DATA EXTRACTS:
........

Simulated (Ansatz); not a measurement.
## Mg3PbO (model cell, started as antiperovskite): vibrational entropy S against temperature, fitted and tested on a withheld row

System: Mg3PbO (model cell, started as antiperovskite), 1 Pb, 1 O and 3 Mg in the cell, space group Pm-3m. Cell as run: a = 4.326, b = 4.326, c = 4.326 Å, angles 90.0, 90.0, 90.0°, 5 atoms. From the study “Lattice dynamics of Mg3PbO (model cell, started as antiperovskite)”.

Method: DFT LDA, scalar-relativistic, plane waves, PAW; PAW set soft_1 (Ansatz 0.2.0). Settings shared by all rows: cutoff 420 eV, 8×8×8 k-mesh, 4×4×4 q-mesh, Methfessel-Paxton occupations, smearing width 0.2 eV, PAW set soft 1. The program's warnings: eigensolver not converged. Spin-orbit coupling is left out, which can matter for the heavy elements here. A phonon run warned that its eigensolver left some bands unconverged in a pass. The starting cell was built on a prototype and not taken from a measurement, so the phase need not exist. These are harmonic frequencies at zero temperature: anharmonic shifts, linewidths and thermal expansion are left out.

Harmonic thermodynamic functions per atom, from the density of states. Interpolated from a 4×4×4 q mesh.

........

ACTION ITEM:
A full, exact copy of the entries is the required answer.

ANSWER SECTION:
Simulated (Ansatz); not a measurement.
## Mg3PbO (model cell, started as antiperovskite): vibrational entropy S against temperature, fitted and tested on a withheld row

System: Mg3PbO (model cell, started as antiperovskite), 1 Pb, 1 O and 3 Mg in the cell, space group Pm-3m. Cell as run: a = 4.326, b = 4.326, c = 4.326 Å, angles 90.0, 90.0, 90.0°, 5 atoms. From the study “Lattice dynamics of Mg3PbO (model cell, started as antiperovskite)”.

Method: DFT LDA, scalar-relativistic, plane waves, PAW; PAW set soft_1 (Ansatz 0.2.0). Settings shared by all rows: cutoff 420 eV, 8×8×8 k-mesh, 4×4×4 q-mesh, Methfessel-Paxton occupations, smearing width 0.2 eV, PAW set soft 1. The program's warnings: eigensolver not converged. Spin-orbit coupling is left out, which can matter for the heavy elements here. A phonon run warned that its eigensolver left some bands unconverged in a pass. The starting cell was built on a prototype and not taken from a measurement, so the phase need not exist. These are harmonic frequencies at zero temperature: anharmonic shifts, linewidths and thermal expansion are left out.

Harmonic thermodynamic functions per atom, from the density of states. Interpolated from a 4×4×4 q mesh.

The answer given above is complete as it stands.